→ PROVIDED DATA:

· · · ·

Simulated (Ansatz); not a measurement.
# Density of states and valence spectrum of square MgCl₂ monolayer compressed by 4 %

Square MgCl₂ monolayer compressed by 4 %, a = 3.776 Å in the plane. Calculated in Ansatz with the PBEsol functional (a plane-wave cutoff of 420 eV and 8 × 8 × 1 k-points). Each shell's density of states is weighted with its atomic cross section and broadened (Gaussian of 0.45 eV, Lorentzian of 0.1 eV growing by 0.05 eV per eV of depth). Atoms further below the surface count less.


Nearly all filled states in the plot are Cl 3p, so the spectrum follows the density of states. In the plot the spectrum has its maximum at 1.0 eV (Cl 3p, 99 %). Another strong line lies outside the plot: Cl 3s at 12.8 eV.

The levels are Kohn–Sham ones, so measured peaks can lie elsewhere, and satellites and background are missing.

· · · ·

→ WORK ORDER:
Above are the records; from them, give again exactly the lines from the one containing "# Density of" through the one containing "Nearly all filled", both included.

→ WRITTEN RESPONSE:
# Density of states and valence spectrum of square MgCl₂ monolayer compressed by 4 %

Square MgCl₂ monolayer compressed by 4 %, a = 3.776 Å in the plane. Calculated in Ansatz with the PBEsol functional (a plane-wave cutoff of 420 eV and 8 × 8 × 1 k-points). Each shell's density of states is weighted with its atomic cross section and broadened (Gaussian of 0.45 eV, Lorentzian of 0.1 eV growing by 0.05 eV per eV of depth). Atoms further below the surface count less.


Nearly all filled states in the plot are Cl 3p, so the spectrum follows the density of states. In the plot the spectrum has its maximum at 1.0 eV (Cl 3p, 99 %). Another strong line lies outside the plot: Cl 3s at 12.8 eV.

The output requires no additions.